[Work item]: Produce an exact copy of all the records.

[Data listing]:
═══

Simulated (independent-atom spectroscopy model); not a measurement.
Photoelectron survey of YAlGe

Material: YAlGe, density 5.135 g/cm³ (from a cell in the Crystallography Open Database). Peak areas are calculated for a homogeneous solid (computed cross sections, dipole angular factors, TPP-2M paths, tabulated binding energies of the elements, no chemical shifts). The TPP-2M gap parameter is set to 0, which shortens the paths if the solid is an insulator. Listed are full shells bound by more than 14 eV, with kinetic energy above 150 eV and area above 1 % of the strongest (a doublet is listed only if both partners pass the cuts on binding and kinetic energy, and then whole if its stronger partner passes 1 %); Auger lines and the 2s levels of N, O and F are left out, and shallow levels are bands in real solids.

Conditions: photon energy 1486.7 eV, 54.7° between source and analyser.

═══

[Your solution]:
Simulated (independent-atom spectroscopy model); not a measurement.
Photoelectron survey of YAlGe

Material: YAlGe, density 5.135 g/cm³ (from a cell in the Crystallography Open Database). Peak areas are calculated for a homogeneous solid (computed cross sections, dipole angular factors, TPP-2M paths, tabulated binding energies of the elements, no chemical shifts). The TPP-2M gap parameter is set to 0, which shortens the paths if the solid is an insulator. Listed are full shells bound by more than 14 eV, with kinetic energy above 150 eV and area above 1 % of the strongest (a doublet is listed only if both partners pass the cuts on binding and kinetic energy, and then whole if its stronger partner passes 1 %); Auger lines and the 2s levels of N, O and F are left out, and shallow levels are bands in real solids.

Conditions: photon energy 1486.7 eV, 54.7° between source and analyser.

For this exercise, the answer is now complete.